→ Work task:
What is wanted is an exact copy of all the entries.

------------------------------------------------
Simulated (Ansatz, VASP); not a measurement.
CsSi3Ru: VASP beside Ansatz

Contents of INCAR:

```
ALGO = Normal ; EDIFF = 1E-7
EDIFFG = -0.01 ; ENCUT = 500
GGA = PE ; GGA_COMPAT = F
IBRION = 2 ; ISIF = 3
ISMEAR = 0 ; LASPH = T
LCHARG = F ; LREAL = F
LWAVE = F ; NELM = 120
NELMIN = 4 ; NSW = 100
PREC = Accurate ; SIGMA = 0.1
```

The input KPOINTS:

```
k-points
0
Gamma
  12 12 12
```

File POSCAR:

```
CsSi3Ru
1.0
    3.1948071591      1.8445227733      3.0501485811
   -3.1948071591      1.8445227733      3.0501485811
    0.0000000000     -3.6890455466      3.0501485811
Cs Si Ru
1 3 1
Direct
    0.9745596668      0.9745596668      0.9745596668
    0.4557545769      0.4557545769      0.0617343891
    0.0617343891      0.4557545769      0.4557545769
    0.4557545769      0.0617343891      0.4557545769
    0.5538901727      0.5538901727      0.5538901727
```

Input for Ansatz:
------------------------------------------------

→ Response area:
Simulated (Ansatz, VASP); not a measurement.
CsSi3Ru: VASP beside Ansatz

Contents of INCAR:

```
ALGO = Normal ; EDIFF = 1E-7
EDIFFG = -0.01 ; ENCUT = 500
GGA = PE ; GGA_COMPAT = F
IBRION = 2 ; ISIF = 3
ISMEAR = 0 ; LASPH = T
LCHARG = F ; LREAL = F
LWAVE = F ; NELM = 120
NELMIN = 4 ; NSW = 100
PREC = Accurate ; SIGMA = 0.1
```

The input KPOINTS:

```
k-points
0
Gamma
  12 12 12
```

File POSCAR:

```
CsSi3Ru
1.0
    3.1948071591      1.8445227733      3.0501485811
   -3.1948071591      1.8445227733      3.0501485811
    0.0000000000     -3.6890455466      3.0501485811
Cs Si Ru
1 3 1
Direct
    0.9745596668      0.9745596668      0.9745596668
    0.4557545769      0.4557545769      0.0617343891
    0.0617343891      0.4557545769      0.4557545769
    0.4557545769      0.0617343891      0.4557545769
    0.5538901727      0.5538901727      0.5538901727
```

Input for Ansatz:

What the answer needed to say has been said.